** Opening Data provided block **

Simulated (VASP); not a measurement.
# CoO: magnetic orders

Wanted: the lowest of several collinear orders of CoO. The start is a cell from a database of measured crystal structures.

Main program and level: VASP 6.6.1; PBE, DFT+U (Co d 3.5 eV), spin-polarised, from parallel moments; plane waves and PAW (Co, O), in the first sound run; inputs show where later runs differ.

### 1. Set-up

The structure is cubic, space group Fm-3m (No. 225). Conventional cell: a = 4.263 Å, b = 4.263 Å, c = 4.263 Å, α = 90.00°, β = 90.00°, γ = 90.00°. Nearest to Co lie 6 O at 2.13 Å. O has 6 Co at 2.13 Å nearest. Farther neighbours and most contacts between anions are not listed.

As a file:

** Closing Data provided block **

▶ Work instruction: In full and without error, transcribe each of the entries.

▶ Solution:
Simulated (VASP); not a measurement.
# CoO: magnetic orders

Wanted: the lowest of several collinear orders of CoO. The start is a cell from a database of measured crystal structures.

Main program and level: VASP 6.6.1; PBE, DFT+U (Co d 3.5 eV), spin-polarised, from parallel moments; plane waves and PAW (Co, O), in the first sound run; inputs show where later runs differ.

### 1. Set-up

The structure is cubic, space group Fm-3m (No. 225). Conventional cell: a = 4.263 Å, b = 4.263 Å, c = 4.263 Å, α = 90.00°, β = 90.00°, γ = 90.00°. Nearest to Co lie 6 O at 2.13 Å. O has 6 Co at 2.13 Å nearest. Farther neighbours and most contacts between anions are not listed.

As a file:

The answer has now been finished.